**Dataset entries**
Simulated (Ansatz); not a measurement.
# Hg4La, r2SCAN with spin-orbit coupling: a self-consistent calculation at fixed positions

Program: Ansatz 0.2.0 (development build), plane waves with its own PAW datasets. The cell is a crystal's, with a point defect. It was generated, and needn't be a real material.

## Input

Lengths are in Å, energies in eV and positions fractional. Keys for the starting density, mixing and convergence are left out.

**Action item**
The full set of records is to be written out once more, word for word.

**Exercise solution**
Simulated (Ansatz); not a measurement.
# Hg4La, r2SCAN with spin-orbit coupling: a self-consistent calculation at fixed positions

Program: Ansatz 0.2.0 (development build), plane waves with its own PAW datasets. The cell is a crystal's, with a point defect. It was generated, and needn't be a real material.

## Input

Lengths are in Å, energies in eV and positions fractional. Keys for the starting density, mixing and convergence are left out.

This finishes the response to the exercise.